_Information shown_:
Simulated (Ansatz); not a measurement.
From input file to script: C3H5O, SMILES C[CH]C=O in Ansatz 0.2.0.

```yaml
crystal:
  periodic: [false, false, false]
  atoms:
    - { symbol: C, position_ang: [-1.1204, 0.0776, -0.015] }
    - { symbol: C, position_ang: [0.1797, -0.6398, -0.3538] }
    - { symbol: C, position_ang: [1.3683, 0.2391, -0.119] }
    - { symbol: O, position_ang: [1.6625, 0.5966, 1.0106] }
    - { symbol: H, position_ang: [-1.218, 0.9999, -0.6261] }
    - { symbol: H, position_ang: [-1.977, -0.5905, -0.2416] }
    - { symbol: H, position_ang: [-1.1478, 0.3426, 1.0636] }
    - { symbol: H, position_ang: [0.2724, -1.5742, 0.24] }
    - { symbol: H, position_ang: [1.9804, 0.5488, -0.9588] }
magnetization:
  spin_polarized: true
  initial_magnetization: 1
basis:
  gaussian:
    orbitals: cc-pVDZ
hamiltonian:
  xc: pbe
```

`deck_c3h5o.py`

_Task item_: All of the entries above need to be printed again exactly.

_Answer section_:
Simulated (Ansatz); not a measurement.
From input file to script: C3H5O, SMILES C[CH]C=O in Ansatz 0.2.0.

```yaml
crystal:
  periodic: [false, false, false]
  atoms:
    - { symbol: C, position_ang: [-1.1204, 0.0776, -0.015] }
    - { symbol: C, position_ang: [0.1797, -0.6398, -0.3538] }
    - { symbol: C, position_ang: [1.3683, 0.2391, -0.119] }
    - { symbol: O, position_ang: [1.6625, 0.5966, 1.0106] }
    - { symbol: H, position_ang: [-1.218, 0.9999, -0.6261] }
    - { symbol: H, position_ang: [-1.977, -0.5905, -0.2416] }
    - { symbol: H, position_ang: [-1.1478, 0.3426, 1.0636] }
    - { symbol: H, position_ang: [0.2724, -1.5742, 0.24] }
    - { symbol: H, position_ang: [1.9804, 0.5488, -0.9588] }
magnetization:
  spin_polarized: true
  initial_magnetization: 1
basis:
  gaussian:
    orbitals: cc-pVDZ
hamiltonian:
  xc: pbe
```

`deck_c3h5o.py`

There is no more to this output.